• **REQUIREMENT**:
Since only part of the material below is wanted, output exactly the lines from the one with "4.0 mₑ (principal values) |" up to and including the one with "0.94 along [111] (mₑ) |".

• **DATA EXCERPTS**:
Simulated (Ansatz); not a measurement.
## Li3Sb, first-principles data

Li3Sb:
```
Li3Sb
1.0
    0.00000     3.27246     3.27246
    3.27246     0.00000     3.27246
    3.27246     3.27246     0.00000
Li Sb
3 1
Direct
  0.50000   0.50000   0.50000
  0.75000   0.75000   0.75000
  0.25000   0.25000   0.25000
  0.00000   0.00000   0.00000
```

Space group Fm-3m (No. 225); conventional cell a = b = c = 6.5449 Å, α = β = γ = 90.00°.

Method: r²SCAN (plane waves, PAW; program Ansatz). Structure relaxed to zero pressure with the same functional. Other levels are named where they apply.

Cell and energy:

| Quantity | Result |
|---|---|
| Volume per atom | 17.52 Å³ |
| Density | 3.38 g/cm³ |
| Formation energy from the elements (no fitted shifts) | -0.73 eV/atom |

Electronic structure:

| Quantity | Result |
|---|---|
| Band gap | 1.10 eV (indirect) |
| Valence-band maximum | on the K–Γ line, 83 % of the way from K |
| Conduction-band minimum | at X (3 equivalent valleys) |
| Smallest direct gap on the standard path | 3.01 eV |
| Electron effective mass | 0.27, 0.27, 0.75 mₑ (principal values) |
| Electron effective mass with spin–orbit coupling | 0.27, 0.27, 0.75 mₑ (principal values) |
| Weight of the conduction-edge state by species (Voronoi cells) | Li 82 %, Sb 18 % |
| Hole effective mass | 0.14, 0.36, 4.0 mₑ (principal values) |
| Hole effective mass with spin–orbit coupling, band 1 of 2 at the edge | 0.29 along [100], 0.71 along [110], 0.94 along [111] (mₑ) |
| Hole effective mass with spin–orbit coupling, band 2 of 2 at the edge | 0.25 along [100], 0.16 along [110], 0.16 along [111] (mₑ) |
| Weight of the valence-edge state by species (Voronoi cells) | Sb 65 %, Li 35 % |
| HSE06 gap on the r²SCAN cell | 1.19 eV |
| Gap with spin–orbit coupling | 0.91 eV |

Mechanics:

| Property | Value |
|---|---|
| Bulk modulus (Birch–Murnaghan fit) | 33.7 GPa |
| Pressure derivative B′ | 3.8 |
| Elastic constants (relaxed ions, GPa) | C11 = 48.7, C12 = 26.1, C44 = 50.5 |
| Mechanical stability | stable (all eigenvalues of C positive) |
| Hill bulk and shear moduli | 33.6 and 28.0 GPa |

• **TASK SOLUTION**:
| Hole effective mass | 0.14, 0.36, 4.0 mₑ (principal values) |
| Hole effective mass with spin–orbit coupling, band 1 of 2 at the edge | 0.29 along [100], 0.71 along [110], 0.94 along [111] (mₑ) |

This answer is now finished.